REQUIREMENT => Reproduce exactly the lines below from the one containing "The cell holds" through the one containing "The structure is", including both, and nothing else.

BEGIN DATA EXCERPTS

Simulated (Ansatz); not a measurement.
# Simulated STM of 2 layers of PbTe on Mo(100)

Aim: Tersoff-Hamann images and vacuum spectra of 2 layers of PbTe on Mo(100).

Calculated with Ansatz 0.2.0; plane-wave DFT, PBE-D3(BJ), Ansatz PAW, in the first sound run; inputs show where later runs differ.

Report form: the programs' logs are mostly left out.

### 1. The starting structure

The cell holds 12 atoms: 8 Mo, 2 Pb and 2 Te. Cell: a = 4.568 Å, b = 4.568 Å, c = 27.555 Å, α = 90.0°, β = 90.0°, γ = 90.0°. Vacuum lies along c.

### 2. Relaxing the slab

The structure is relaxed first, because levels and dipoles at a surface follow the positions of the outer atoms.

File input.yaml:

END DATA EXCERPTS

TASK OUTPUT =>
The cell holds 12 atoms: 8 Mo, 2 Pb and 2 Te. Cell: a = 4.568 Å, b = 4.568 Å, c = 27.555 Å, α = 90.0°, β = 90.0°, γ = 90.0°. Vacuum lies along c.

### 2. Relaxing the slab

The structure is relaxed first, because levels and dipoles at a surface follow the positions of the outer atoms.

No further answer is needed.